Material supplied =
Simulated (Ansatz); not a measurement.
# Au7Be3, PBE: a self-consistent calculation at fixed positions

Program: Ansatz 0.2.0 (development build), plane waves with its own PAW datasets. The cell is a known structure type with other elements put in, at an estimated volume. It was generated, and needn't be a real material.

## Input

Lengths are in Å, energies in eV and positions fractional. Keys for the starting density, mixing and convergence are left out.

Brief = No line may be skipped. Transcribe the listing above exactly.

Answer section =
Simulated (Ansatz); not a measurement.
# Au7Be3, PBE: a self-consistent calculation at fixed positions

Program: Ansatz 0.2.0 (development build), plane waves with its own PAW datasets. The cell is a known structure type with other elements put in, at an estimated volume. It was generated, and needn't be a real material.

## Input

Lengths are in Å, energies in eV and positions fractional. Keys for the starting density, mixing and convergence are left out.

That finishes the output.